Available data
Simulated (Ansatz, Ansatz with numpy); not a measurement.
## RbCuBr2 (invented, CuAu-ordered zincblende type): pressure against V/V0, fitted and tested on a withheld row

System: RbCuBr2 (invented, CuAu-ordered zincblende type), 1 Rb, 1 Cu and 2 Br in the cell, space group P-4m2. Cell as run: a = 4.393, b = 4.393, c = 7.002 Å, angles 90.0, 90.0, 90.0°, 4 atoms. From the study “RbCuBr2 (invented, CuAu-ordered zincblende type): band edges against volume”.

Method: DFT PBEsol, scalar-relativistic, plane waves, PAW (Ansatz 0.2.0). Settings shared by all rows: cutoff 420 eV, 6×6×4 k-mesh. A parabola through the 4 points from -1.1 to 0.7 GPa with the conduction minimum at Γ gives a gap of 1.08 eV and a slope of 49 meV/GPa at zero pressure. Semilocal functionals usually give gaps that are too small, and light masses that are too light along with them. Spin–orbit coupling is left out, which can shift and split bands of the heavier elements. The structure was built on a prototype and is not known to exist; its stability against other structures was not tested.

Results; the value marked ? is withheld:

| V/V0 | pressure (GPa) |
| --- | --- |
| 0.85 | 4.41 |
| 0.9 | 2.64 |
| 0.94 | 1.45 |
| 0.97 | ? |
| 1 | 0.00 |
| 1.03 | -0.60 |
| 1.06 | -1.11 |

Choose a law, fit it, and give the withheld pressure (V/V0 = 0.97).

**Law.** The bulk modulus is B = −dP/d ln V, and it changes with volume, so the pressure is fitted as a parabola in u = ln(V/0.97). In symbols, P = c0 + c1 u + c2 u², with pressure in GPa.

Required action
Reproduce the data above exactly, leaving nothing out.

Exercise answer
Simulated (Ansatz, Ansatz with numpy); not a measurement.
## RbCuBr2 (invented, CuAu-ordered zincblende type): pressure against V/V0, fitted and tested on a withheld row

System: RbCuBr2 (invented, CuAu-ordered zincblende type), 1 Rb, 1 Cu and 2 Br in the cell, space group P-4m2. Cell as run: a = 4.393, b = 4.393, c = 7.002 Å, angles 90.0, 90.0, 90.0°, 4 atoms. From the study “RbCuBr2 (invented, CuAu-ordered zincblende type): band edges against volume”.

Method: DFT PBEsol, scalar-relativistic, plane waves, PAW (Ansatz 0.2.0). Settings shared by all rows: cutoff 420 eV, 6×6×4 k-mesh. A parabola through the 4 points from -1.1 to 0.7 GPa with the conduction minimum at Γ gives a gap of 1.08 eV and a slope of 49 meV/GPa at zero pressure. Semilocal functionals usually give gaps that are too small, and light masses that are too light along with them. Spin–orbit coupling is left out, which can shift and split bands of the heavier elements. The structure was built on a prototype and is not known to exist; its stability against other structures was not tested.

Results; the value marked ? is withheld:

| V/V0 | pressure (GPa) |
| --- | --- |
| 0.85 | 4.41 |
| 0.9 | 2.64 |
| 0.94 | 1.45 |
| 0.97 | ? |
| 1 | 0.00 |
| 1.03 | -0.60 |
| 1.06 | -1.11 |

Choose a law, fit it, and give the withheld pressure (V/V0 = 0.97).

**Law.** The bulk modulus is B = −dP/d ln V, and it changes with volume, so the pressure is fitted as a parabola in u = ln(V/0.97). In symbols, P = c0 + c1 u + c2 u², with pressure in GPa.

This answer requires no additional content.